## Source material
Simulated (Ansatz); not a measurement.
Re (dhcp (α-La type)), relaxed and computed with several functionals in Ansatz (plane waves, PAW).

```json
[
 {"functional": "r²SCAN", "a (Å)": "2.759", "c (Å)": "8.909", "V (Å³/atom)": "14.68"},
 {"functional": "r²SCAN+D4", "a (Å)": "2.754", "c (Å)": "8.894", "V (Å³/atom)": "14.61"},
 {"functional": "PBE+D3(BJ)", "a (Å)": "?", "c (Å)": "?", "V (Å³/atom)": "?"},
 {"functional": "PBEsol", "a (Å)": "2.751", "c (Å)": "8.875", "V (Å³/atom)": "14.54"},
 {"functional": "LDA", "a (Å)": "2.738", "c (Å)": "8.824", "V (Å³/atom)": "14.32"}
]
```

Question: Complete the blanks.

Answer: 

## Action item
Repeat all of the listing above exactly, leaving nothing out.

## Task solution
Simulated (Ansatz); not a measurement.
Re (dhcp (α-La type)), relaxed and computed with several functionals in Ansatz (plane waves, PAW).

```json
[
 {"functional": "r²SCAN", "a (Å)": "2.759", "c (Å)": "8.909", "V (Å³/atom)": "14.68"},
 {"functional": "r²SCAN+D4", "a (Å)": "2.754", "c (Å)": "8.894", "V (Å³/atom)": "14.61"},
 {"functional": "PBE+D3(BJ)", "a (Å)": "?", "c (Å)": "?", "V (Å³/atom)": "?"},
 {"functional": "PBEsol", "a (Å)": "2.751", "c (Å)": "8.875", "V (Å³/atom)": "14.54"},
 {"functional": "LDA", "a (Å)": "2.738", "c (Å)": "8.824", "V (Å³/atom)": "14.32"}
]
```

Question: Complete the blanks.

Answer: 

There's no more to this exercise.